→ Task item
Give again, unaltered, the lines of the listing below that run from the line having "### Step 11. What the reference run shows" through the line having "52.2 | 6.3 |".

——————
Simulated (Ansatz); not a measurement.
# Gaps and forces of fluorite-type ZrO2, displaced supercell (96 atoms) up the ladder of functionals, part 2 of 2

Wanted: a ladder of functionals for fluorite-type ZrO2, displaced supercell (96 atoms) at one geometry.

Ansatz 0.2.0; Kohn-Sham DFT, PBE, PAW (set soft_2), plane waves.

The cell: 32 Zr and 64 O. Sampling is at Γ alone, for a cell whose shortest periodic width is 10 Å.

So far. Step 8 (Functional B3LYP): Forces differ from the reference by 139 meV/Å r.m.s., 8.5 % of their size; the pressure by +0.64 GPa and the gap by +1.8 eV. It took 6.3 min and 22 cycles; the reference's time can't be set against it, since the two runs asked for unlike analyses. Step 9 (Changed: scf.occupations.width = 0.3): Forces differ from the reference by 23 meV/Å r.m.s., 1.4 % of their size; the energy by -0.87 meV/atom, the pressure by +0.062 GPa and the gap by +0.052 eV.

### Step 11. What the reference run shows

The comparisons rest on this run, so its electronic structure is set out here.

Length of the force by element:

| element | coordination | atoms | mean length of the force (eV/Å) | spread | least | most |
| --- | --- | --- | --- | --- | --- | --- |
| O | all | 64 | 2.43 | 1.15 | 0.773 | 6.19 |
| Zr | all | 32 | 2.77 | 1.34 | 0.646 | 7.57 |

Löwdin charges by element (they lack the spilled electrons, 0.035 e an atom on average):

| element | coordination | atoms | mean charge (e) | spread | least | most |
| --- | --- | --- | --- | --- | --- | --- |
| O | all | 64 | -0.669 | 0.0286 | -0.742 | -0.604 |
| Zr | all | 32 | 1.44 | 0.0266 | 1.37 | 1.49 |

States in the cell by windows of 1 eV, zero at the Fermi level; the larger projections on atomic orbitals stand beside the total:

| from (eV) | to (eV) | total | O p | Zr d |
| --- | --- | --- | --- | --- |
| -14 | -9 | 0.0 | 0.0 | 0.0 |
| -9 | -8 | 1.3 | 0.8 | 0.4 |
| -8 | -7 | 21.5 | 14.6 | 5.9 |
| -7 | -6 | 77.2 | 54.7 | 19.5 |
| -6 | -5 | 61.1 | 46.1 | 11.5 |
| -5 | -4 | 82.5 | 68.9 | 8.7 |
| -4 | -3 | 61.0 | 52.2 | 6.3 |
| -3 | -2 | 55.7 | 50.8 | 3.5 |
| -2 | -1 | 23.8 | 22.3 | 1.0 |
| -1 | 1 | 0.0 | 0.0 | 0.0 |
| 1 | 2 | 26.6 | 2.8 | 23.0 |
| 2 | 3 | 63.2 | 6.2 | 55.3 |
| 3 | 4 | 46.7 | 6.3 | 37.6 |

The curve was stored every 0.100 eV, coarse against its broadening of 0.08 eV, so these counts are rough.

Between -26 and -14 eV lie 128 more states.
——————

→ Task answer
### Step 11. What the reference run shows

The comparisons rest on this run, so its electronic structure is set out here.

Length of the force by element:

| element | coordination | atoms | mean length of the force (eV/Å) | spread | least | most |
| --- | --- | --- | --- | --- | --- | --- |
| O | all | 64 | 2.43 | 1.15 | 0.773 | 6.19 |
| Zr | all | 32 | 2.77 | 1.34 | 0.646 | 7.57 |

Löwdin charges by element (they lack the spilled electrons, 0.035 e an atom on average):

| element | coordination | atoms | mean charge (e) | spread | least | most |
| --- | --- | --- | --- | --- | --- | --- |
| O | all | 64 | -0.669 | 0.0286 | -0.742 | -0.604 |
| Zr | all | 32 | 1.44 | 0.0266 | 1.37 | 1.49 |

States in the cell by windows of 1 eV, zero at the Fermi level; the larger projections on atomic orbitals stand beside the total:

| from (eV) | to (eV) | total | O p | Zr d |
| --- | --- | --- | --- | --- |
| -14 | -9 | 0.0 | 0.0 | 0.0 |
| -9 | -8 | 1.3 | 0.8 | 0.4 |
| -8 | -7 | 21.5 | 14.6 | 5.9 |
| -7 | -6 | 77.2 | 54.7 | 19.5 |
| -6 | -5 | 61.1 | 46.1 | 11.5 |
| -5 | -4 | 82.5 | 68.9 | 8.7 |
| -4 | -3 | 61.0 | 52.2 | 6.3 |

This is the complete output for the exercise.